------------------------------------------------------------

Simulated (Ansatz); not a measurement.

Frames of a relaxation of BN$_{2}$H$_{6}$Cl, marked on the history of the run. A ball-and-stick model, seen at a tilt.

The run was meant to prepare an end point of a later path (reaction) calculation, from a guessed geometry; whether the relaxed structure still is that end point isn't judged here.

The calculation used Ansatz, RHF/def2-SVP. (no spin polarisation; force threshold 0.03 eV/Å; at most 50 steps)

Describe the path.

------------------------------------------------------------

Copy out each record above exactly, leaving nothing out.

**Answer box**.
Simulated (Ansatz); not a measurement.

Frames of a relaxation of BN$_{2}$H$_{6}$Cl, marked on the history of the run. A ball-and-stick model, seen at a tilt.

The run was meant to prepare an end point of a later path (reaction) calculation, from a guessed geometry; whether the relaxed structure still is that end point isn't judged here.

The calculation used Ansatz, RHF/def2-SVP. (no spin polarisation; force threshold 0.03 eV/Å; at most 50 steps)

Describe the path.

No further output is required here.